**Assigned task:**
Would you set down each line of the data below exactly?

**Data extract:**
====================

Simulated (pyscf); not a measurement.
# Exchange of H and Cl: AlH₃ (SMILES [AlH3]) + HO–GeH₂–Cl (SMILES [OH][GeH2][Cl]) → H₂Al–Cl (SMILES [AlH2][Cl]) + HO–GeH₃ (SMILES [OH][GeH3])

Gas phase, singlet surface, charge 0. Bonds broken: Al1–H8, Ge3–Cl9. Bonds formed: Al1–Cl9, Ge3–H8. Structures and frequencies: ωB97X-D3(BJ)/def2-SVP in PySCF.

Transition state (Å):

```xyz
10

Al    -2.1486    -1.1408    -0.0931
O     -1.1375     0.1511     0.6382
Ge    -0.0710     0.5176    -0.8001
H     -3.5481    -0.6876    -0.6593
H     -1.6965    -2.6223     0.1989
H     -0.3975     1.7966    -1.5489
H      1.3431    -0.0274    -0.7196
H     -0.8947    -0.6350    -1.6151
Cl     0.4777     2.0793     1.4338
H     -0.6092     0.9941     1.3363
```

====================

**Exercise output:**
Simulated (pyscf); not a measurement.
# Exchange of H and Cl: AlH₃ (SMILES [AlH3]) + HO–GeH₂–Cl (SMILES [OH][GeH2][Cl]) → H₂Al–Cl (SMILES [AlH2][Cl]) + HO–GeH₃ (SMILES [OH][GeH3])

Gas phase, singlet surface, charge 0. Bonds broken: Al1–H8, Ge3–Cl9. Bonds formed: Al1–Cl9, Ge3–H8. Structures and frequencies: ωB97X-D3(BJ)/def2-SVP in PySCF.

Transition state (Å):

```xyz
10

Al    -2.1486    -1.1408    -0.0931
O     -1.1375     0.1511     0.6382
Ge    -0.0710     0.5176    -0.8001
H     -3.5481    -0.6876    -0.6593
H     -1.6965    -2.6223     0.1989
H     -0.3975     1.7966    -1.5489
H      1.3431    -0.0274    -0.7196
H     -0.8947    -0.6350    -1.6151
Cl     0.4777     2.0793     1.4338
H     -0.6092     0.9941     1.3363
```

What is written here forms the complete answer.